Entries supplied Start Marker

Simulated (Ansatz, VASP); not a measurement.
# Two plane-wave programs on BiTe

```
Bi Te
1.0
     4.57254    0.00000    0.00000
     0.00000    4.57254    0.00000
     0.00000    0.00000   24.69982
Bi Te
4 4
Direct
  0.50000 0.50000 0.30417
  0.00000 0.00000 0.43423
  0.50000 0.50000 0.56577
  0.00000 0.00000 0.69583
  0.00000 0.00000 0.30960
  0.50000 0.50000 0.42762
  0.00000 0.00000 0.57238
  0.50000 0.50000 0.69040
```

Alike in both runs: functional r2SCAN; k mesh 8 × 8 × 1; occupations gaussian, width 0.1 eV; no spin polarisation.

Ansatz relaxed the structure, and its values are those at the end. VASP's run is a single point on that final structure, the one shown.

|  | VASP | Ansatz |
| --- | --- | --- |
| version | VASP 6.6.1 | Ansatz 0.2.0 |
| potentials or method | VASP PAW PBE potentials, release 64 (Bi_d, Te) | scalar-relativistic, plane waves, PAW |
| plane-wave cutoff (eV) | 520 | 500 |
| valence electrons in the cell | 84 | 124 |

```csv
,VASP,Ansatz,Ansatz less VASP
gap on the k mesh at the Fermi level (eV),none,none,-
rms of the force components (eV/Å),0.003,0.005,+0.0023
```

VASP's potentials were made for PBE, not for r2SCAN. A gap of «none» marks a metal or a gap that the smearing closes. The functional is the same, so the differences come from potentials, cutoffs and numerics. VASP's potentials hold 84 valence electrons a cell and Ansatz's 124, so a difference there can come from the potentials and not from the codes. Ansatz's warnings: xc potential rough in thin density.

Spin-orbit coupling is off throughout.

Entries supplied End Marker

▸ **Work item**: Please copy, exactly as written, every line in the listing above from the line with "cell | 84 | 124 |" up to and including the line with "VASP's potentials were".

▸ **Answer space**:
| valence electrons in the cell | 84 | 124 |

```csv
,VASP,Ansatz,Ansatz less VASP
gap on the k mesh at the Fermi level (eV),none,none,-
rms of the force components (eV/Å),0.003,0.005,+0.0023
```

VASP's potentials were made for PBE, not for r2SCAN. A gap of «none» marks a metal or a gap that the smearing closes. The functional is the same, so the differences come from potentials, cutoffs and numerics. VASP's potentials hold 84 valence electrons a cell and Ansatz's 124, so a difference there can come from the potentials and not from the codes. Ansatz's warnings: xc potential rough in thin density.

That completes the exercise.